Requirement
Every line below should be repeated exactly.

Data shown
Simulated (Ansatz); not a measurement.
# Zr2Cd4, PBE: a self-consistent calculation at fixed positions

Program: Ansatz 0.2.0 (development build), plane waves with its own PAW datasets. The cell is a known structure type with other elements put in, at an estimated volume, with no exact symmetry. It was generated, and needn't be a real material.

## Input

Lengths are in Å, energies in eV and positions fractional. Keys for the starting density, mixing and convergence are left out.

Expected answer
Simulated (Ansatz); not a measurement.
# Zr2Cd4, PBE: a self-consistent calculation at fixed positions

Program: Ansatz 0.2.0 (development build), plane waves with its own PAW datasets. The cell is a known structure type with other elements put in, at an estimated volume, with no exact symmetry. It was generated, and needn't be a real material.

## Input

Lengths are in Å, energies in eV and positions fractional. Keys for the starting density, mixing and convergence are left out.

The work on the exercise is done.